- [Supplied entries]
⁂

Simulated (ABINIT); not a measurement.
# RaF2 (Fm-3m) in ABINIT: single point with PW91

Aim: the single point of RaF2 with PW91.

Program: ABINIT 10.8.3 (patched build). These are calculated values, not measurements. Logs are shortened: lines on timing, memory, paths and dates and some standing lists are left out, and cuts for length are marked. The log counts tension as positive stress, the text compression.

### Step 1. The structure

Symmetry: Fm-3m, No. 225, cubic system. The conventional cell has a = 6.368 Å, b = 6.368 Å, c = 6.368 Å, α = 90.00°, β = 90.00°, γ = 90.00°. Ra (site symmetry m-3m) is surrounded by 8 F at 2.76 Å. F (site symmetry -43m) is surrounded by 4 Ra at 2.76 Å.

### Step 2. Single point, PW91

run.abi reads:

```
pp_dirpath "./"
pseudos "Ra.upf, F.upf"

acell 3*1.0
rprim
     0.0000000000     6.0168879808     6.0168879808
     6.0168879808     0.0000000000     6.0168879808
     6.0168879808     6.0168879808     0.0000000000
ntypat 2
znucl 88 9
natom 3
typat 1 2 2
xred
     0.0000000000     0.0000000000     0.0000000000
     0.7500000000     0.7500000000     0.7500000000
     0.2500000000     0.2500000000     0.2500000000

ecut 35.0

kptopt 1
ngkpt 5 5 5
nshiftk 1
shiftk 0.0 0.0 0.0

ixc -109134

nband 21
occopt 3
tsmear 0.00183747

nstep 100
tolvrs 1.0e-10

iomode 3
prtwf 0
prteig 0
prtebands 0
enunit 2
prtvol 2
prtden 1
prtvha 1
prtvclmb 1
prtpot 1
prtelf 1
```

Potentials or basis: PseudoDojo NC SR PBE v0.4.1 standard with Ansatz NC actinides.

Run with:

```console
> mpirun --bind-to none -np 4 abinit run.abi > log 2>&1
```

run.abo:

⁂

Write out exactly the lines above between the line with "Program: ABINIT 10.8.3" and the line with "### Step 1. The structure", inclusive, and nothing beyond them.

- [Written reply]
Program: ABINIT 10.8.3 (patched build). These are calculated values, not measurements. Logs are shortened: lines on timing, memory, paths and dates and some standing lists are left out, and cuts for length are marked. The log counts tension as positive stress, the text compression.

### Step 1. The structure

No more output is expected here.